Entries provided =>
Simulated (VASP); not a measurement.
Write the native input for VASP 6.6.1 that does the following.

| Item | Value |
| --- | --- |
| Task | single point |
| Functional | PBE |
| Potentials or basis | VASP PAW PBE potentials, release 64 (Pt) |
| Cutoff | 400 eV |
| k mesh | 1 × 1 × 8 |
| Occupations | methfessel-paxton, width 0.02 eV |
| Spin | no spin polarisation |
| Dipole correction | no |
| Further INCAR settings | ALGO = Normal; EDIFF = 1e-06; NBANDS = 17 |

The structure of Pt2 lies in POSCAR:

Activity => Repeat every record above exactly as it appears.

Task result =>
Simulated (VASP); not a measurement.
Write the native input for VASP 6.6.1 that does the following.

| Item | Value |
| --- | --- |
| Task | single point |
| Functional | PBE |
| Potentials or basis | VASP PAW PBE potentials, release 64 (Pt) |
| Cutoff | 400 eV |
| k mesh | 1 × 1 × 8 |
| Occupations | methfessel-paxton, width 0.02 eV |
| Spin | no spin polarisation |
| Dipole correction | no |
| Further INCAR settings | ALGO = Normal; EDIFF = 1e-06; NBANDS = 17 |

The structure of Pt2 lies in POSCAR:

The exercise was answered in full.